■ REQUIREMENT: Set down, exactly as written, every line from the top of the records below to the line containing "Computed geometry: GFN2-xTB", both ends included, and no others.

↓
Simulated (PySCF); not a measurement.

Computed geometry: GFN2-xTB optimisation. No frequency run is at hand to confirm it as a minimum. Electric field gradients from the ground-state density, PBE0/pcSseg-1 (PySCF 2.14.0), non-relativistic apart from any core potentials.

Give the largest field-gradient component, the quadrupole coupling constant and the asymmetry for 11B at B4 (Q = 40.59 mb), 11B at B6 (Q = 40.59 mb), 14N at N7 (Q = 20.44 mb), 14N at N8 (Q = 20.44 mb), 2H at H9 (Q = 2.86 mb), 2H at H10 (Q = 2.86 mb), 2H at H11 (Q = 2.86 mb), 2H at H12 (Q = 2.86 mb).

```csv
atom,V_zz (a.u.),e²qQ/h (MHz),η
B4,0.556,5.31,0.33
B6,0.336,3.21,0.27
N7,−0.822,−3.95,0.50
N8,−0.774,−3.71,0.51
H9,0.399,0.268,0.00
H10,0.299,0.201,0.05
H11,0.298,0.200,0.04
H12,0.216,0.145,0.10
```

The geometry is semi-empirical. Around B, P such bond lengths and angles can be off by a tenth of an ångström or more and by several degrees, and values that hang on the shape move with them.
↑

■ WORKED SOLUTION:
Simulated (PySCF); not a measurement.

Computed geometry: GFN2-xTB optimisation. No frequency run is at hand to confirm it as a minimum. Electric field gradients from the ground-state density, PBE0/pcSseg-1 (PySCF 2.14.0), non-relativistic apart from any core potentials.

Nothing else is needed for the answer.